---*---

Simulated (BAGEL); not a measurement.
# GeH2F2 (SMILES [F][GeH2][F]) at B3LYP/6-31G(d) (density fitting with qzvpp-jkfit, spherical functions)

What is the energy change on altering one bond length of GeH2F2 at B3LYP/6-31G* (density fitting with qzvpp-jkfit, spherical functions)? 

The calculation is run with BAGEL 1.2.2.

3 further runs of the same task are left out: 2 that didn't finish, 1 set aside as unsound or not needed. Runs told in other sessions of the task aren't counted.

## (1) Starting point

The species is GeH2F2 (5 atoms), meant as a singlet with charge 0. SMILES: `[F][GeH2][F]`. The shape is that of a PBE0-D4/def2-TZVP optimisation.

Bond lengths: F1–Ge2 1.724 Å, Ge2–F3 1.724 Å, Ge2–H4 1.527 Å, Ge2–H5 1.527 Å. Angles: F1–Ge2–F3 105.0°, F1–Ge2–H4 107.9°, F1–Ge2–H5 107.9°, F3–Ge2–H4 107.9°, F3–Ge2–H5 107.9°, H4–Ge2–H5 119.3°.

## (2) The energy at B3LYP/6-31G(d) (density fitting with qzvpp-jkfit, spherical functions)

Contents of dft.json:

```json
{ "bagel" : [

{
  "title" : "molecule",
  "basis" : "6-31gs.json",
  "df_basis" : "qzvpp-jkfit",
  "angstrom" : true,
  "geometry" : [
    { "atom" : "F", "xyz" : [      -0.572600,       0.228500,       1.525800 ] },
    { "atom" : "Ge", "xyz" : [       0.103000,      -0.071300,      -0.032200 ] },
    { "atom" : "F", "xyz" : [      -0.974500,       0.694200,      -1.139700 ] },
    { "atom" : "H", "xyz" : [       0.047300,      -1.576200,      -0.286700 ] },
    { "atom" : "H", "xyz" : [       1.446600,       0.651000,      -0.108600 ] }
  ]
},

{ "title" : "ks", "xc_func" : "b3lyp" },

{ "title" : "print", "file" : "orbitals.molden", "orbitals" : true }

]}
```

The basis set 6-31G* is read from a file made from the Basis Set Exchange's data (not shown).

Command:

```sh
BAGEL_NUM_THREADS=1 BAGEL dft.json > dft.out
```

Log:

---*---

_Work request_
Look above for the line containing "3 further runs". Output from there through the line containing "## (1) Starting point", exactly and inclusively.

_Task solution_
3 further runs of the same task are left out: 2 that didn't finish, 1 set aside as unsound or not needed. Runs told in other sessions of the task aren't counted.

## (1) Starting point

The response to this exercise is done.